[Start of section]

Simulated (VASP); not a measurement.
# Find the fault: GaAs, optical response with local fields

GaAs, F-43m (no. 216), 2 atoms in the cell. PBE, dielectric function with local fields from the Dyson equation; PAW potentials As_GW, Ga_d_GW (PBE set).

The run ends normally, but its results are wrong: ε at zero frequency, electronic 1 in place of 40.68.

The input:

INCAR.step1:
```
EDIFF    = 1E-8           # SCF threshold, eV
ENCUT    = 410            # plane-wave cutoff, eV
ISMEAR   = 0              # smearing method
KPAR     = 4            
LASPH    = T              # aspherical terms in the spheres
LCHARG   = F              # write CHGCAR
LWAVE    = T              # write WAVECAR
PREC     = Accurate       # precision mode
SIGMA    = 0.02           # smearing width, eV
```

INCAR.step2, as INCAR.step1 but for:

[End of section]

- Assigned task
Would you write down every record again, exactly?

- Response box
Simulated (VASP); not a measurement.
# Find the fault: GaAs, optical response with local fields

GaAs, F-43m (no. 216), 2 atoms in the cell. PBE, dielectric function with local fields from the Dyson equation; PAW potentials As_GW, Ga_d_GW (PBE set).

The run ends normally, but its results are wrong: ε at zero frequency, electronic 1 in place of 40.68.

The input:

INCAR.step1:
```
EDIFF    = 1E-8           # SCF threshold, eV
ENCUT    = 410            # plane-wave cutoff, eV
ISMEAR   = 0              # smearing method
KPAR     = 4            
LASPH    = T              # aspherical terms in the spheres
LCHARG   = F              # write CHGCAR
LWAVE    = T              # write WAVECAR
PREC     = Accurate       # precision mode
SIGMA    = 0.02           # smearing width, eV
```

INCAR.step2, as INCAR.step1 but for:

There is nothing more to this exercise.